[Available data — start]

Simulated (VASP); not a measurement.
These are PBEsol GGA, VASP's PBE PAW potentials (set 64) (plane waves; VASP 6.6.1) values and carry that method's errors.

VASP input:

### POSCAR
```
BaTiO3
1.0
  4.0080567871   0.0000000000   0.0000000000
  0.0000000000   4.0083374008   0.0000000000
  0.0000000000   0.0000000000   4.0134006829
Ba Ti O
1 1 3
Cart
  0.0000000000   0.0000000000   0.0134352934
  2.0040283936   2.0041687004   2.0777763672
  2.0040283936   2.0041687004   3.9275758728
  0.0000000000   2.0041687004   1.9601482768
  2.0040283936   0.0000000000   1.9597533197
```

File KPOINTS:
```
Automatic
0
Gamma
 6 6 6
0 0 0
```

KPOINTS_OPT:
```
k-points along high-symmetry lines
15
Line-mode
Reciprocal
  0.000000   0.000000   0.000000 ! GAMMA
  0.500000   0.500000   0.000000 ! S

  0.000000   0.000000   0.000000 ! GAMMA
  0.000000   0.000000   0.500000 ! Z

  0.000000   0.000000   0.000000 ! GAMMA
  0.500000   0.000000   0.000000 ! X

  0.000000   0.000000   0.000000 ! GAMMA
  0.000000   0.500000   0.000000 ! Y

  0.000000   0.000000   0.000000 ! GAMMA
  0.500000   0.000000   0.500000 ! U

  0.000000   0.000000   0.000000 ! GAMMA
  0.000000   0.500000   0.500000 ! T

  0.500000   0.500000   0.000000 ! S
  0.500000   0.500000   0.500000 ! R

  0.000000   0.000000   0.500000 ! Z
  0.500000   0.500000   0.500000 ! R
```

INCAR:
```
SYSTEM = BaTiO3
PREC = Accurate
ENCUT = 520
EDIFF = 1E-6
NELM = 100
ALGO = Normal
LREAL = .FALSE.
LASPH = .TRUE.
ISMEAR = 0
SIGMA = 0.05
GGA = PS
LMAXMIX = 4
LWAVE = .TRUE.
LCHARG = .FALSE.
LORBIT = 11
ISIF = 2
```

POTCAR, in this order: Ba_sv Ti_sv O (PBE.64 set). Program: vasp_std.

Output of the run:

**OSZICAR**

[Available data — finish]

> Work order
Nothing but an exact copy of the lines from the first one above through the line holding "Output of the" should be returned.

> Expected answer
Simulated (VASP); not a measurement.
These are PBEsol GGA, VASP's PBE PAW potentials (set 64) (plane waves; VASP 6.6.1) values and carry that method's errors.

VASP input:

### POSCAR
```
BaTiO3
1.0
  4.0080567871   0.0000000000   0.0000000000
  0.0000000000   4.0083374008   0.0000000000
  0.0000000000   0.0000000000   4.0134006829
Ba Ti O
1 1 3
Cart
  0.0000000000   0.0000000000   0.0134352934
  2.0040283936   2.0041687004   2.0777763672
  2.0040283936   2.0041687004   3.9275758728
  0.0000000000   2.0041687004   1.9601482768
  2.0040283936   0.0000000000   1.9597533197
```

File KPOINTS:
```
Automatic
0
Gamma
 6 6 6
0 0 0
```

KPOINTS_OPT:
```
k-points along high-symmetry lines
15
Line-mode
Reciprocal
  0.000000   0.000000   0.000000 ! GAMMA
  0.500000   0.500000   0.000000 ! S

  0.000000   0.000000   0.000000 ! GAMMA
  0.000000   0.000000   0.500000 ! Z

  0.000000   0.000000   0.000000 ! GAMMA
  0.500000   0.000000   0.000000 ! X

  0.000000   0.000000   0.000000 ! GAMMA
  0.000000   0.500000   0.000000 ! Y

  0.000000   0.000000   0.000000 ! GAMMA
  0.500000   0.000000   0.500000 ! U

  0.000000   0.000000   0.000000 ! GAMMA
  0.000000   0.500000   0.500000 ! T

  0.500000   0.500000   0.000000 ! S
  0.500000   0.500000   0.500000 ! R

  0.000000   0.000000   0.500000 ! Z
  0.500000   0.500000   0.500000 ! R
```

INCAR:
```
SYSTEM = BaTiO3
PREC = Accurate
ENCUT = 520
EDIFF = 1E-6
NELM = 100
ALGO = Normal
LREAL = .FALSE.
LASPH = .TRUE.
ISMEAR = 0
SIGMA = 0.05
GGA = PS
LMAXMIX = 4
LWAVE = .TRUE.
LCHARG = .FALSE.
LORBIT = 11
ISIF = 2
```

POTCAR, in this order: Ba_sv Ti_sv O (PBE.64 set). Program: vasp_std.

Output of the run:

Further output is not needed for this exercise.